**Excerpted data:**
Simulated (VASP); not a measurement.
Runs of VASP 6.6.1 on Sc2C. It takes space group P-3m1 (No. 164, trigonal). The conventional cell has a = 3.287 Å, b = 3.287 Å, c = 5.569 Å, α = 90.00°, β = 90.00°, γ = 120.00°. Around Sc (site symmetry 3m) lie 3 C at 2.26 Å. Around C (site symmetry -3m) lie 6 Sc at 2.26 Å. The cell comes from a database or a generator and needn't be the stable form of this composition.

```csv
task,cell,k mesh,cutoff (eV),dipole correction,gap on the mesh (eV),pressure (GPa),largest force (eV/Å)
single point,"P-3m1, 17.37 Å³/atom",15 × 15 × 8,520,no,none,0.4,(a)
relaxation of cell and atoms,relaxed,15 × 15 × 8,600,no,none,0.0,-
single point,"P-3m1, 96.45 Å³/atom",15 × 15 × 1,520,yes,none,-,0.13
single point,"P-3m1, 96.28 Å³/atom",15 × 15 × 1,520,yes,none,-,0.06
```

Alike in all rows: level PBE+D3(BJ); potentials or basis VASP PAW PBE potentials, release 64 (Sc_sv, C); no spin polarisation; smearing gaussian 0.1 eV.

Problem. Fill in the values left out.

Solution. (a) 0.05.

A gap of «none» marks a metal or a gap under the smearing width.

**Assignment:** The reply should consist solely of the lines of the data, exact, from the opening line through the line with "Alike in all", inclusive.

**Answer space:**
Simulated (VASP); not a measurement.
Runs of VASP 6.6.1 on Sc2C. It takes space group P-3m1 (No. 164, trigonal). The conventional cell has a = 3.287 Å, b = 3.287 Å, c = 5.569 Å, α = 90.00°, β = 90.00°, γ = 120.00°. Around Sc (site symmetry 3m) lie 3 C at 2.26 Å. Around C (site symmetry -3m) lie 6 Sc at 2.26 Å. The cell comes from a database or a generator and needn't be the stable form of this composition.

```csv
task,cell,k mesh,cutoff (eV),dipole correction,gap on the mesh (eV),pressure (GPa),largest force (eV/Å)
single point,"P-3m1, 17.37 Å³/atom",15 × 15 × 8,520,no,none,0.4,(a)
relaxation of cell and atoms,relaxed,15 × 15 × 8,600,no,none,0.0,-
single point,"P-3m1, 96.45 Å³/atom",15 × 15 × 1,520,yes,none,-,0.13
single point,"P-3m1, 96.28 Å³/atom",15 × 15 × 1,520,yes,none,-,0.06
```

Alike in all rows: level PBE+D3(BJ); potentials or basis VASP PAW PBE potentials, release 64 (Sc_sv, C); no spin polarisation; smearing gaussian 0.1 eV.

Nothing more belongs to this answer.